Work item: A word-for-word copy of the entries is the only acceptable reply.

** Opening Supplied information block **
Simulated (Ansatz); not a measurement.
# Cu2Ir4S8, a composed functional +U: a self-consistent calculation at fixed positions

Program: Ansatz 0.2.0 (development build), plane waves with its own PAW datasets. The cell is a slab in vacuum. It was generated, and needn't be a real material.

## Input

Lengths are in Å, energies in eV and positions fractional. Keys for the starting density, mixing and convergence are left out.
** Closing Supplied information block **

Answer section:
Simulated (Ansatz); not a measurement.
# Cu2Ir4S8, a composed functional +U: a self-consistent calculation at fixed positions

Program: Ansatz 0.2.0 (development build), plane waves with its own PAW datasets. The cell is a slab in vacuum. It was generated, and needn't be a real material.

## Input

Lengths are in Å, energies in eV and positions fractional. Keys for the starting density, mixing and convergence are left out.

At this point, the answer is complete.